» REQUIRED ACTION:
Give back exactly the lines from the start of the listing to the line containing "A closed system", inclusive, and nothing beyond them.

» EXTRACTED INFORMATION:
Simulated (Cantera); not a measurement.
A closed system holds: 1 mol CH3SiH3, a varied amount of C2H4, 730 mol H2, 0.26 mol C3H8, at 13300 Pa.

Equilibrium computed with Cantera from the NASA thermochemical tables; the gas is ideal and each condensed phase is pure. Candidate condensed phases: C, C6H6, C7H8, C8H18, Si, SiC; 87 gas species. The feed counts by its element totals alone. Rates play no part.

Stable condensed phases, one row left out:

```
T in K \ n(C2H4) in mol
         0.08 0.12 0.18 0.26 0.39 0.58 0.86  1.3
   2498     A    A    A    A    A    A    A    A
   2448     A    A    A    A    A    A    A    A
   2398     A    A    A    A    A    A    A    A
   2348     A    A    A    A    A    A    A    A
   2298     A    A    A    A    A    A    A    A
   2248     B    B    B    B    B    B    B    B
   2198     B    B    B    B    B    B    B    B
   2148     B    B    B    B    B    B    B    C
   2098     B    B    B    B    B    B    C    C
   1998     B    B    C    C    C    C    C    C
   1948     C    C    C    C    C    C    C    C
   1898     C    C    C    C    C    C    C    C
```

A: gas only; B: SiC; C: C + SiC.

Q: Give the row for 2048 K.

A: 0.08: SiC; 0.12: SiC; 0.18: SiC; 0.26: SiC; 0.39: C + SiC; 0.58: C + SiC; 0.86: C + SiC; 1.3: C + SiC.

» WRITTEN SOLUTION:
Simulated (Cantera); not a measurement.
A closed system holds: 1 mol CH3SiH3, a varied amount of C2H4, 730 mol H2, 0.26 mol C3H8, at 13300 Pa.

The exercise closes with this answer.